*Work item*: Only one stretch of the records below should be repeated. It starts with the line containing "Task: find the" and goes on through the line containing "Ansatz 0.2.0; DFT", exactly as written.

*** Opening of Data supplied ***

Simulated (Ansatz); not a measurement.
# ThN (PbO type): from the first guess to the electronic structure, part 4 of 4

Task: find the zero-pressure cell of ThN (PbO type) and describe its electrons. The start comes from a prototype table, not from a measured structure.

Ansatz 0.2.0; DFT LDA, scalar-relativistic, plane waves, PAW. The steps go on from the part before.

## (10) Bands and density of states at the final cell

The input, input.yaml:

*** Close of Data supplied ***

*Answer space*:
Task: find the zero-pressure cell of ThN (PbO type) and describe its electrons. The start comes from a prototype table, not from a measured structure.

Ansatz 0.2.0; DFT LDA, scalar-relativistic, plane waves, PAW. The steps go on from the part before.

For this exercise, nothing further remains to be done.